→ Exercise
Return each entry exactly, so that nothing in the data differs from the original.

━━━━━ Data listing ━━━━━
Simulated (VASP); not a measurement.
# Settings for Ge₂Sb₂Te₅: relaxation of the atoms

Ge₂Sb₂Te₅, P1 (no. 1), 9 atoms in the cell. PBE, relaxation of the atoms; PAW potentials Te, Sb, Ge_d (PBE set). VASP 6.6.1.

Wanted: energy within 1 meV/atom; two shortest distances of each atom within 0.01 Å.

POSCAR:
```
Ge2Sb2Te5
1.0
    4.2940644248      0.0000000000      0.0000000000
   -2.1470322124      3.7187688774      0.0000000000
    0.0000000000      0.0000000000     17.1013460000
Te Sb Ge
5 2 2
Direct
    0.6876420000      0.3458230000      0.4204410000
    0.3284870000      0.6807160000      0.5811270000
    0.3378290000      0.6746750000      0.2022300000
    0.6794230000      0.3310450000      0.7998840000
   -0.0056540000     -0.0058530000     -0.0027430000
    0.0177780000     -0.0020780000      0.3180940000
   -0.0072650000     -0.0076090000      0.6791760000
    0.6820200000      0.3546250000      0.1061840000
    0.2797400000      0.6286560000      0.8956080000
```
━━━━━

→ Reply
Simulated (VASP); not a measurement.
# Settings for Ge₂Sb₂Te₅: relaxation of the atoms

Ge₂Sb₂Te₅, P1 (no. 1), 9 atoms in the cell. PBE, relaxation of the atoms; PAW potentials Te, Sb, Ge_d (PBE set). VASP 6.6.1.

Wanted: energy within 1 meV/atom; two shortest distances of each atom within 0.01 Å.

POSCAR:
```
Ge2Sb2Te5
1.0
    4.2940644248      0.0000000000      0.0000000000
   -2.1470322124      3.7187688774      0.0000000000
    0.0000000000      0.0000000000     17.1013460000
Te Sb Ge
5 2 2
Direct
    0.6876420000      0.3458230000      0.4204410000
    0.3284870000      0.6807160000      0.5811270000
    0.3378290000      0.6746750000      0.2022300000
    0.6794230000      0.3310450000      0.7998840000
   -0.0056540000     -0.0058530000     -0.0027430000
    0.0177780000     -0.0020780000      0.3180940000
   -0.0072650000     -0.0076090000      0.6791760000
    0.6820200000      0.3546250000      0.1061840000
    0.2797400000      0.6286560000      0.8956080000
```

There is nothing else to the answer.